## ASSIGNMENT
Please repeat, unchanged, the lines at the top of the listing below, ending with the one that has "## (3) Images and spectra".

· · · ·

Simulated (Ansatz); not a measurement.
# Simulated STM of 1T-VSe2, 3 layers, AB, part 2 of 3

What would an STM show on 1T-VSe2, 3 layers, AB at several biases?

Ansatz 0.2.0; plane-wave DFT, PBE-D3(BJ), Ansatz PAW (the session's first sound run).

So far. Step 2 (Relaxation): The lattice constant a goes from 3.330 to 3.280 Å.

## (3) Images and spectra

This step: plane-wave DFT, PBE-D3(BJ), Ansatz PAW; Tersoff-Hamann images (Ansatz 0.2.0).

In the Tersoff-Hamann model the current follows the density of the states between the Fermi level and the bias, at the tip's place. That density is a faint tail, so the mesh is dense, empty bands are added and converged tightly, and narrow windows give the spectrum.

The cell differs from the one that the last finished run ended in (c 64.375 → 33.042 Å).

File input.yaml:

· · · ·

## SOLUTION
Simulated (Ansatz); not a measurement.
# Simulated STM of 1T-VSe2, 3 layers, AB, part 2 of 3

What would an STM show on 1T-VSe2, 3 layers, AB at several biases?

Ansatz 0.2.0; plane-wave DFT, PBE-D3(BJ), Ansatz PAW (the session's first sound run).

So far. Step 2 (Relaxation): The lattice constant a goes from 3.330 to 3.280 Å.

## (3) Images and spectra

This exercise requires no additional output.